▶ [Work order]: When you reach the line containing "Quantity | Value |" in the entries below, begin reproducing lines exactly, and stop once the line containing "(GPa) | -0.2 |" is done.

Segment Start: Data records

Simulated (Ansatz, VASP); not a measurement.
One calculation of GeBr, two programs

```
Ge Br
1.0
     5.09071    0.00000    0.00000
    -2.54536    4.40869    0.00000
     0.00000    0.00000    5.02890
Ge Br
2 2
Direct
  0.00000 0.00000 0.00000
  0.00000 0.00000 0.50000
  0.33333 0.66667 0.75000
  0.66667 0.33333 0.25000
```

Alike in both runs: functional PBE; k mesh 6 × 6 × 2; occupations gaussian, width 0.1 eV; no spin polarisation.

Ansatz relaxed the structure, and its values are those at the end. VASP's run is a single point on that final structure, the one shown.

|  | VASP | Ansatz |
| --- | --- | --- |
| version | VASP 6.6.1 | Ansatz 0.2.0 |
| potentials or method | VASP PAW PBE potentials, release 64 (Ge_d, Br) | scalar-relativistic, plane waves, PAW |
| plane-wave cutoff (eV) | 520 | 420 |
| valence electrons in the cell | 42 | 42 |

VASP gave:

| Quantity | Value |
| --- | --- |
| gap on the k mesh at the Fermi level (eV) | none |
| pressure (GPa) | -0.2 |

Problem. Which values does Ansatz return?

Segment End: Data records

▶ [Answer box]:
| Quantity | Value |
| --- | --- |
| gap on the k mesh at the Fermi level (eV) | none |
| pressure (GPa) | -0.2 |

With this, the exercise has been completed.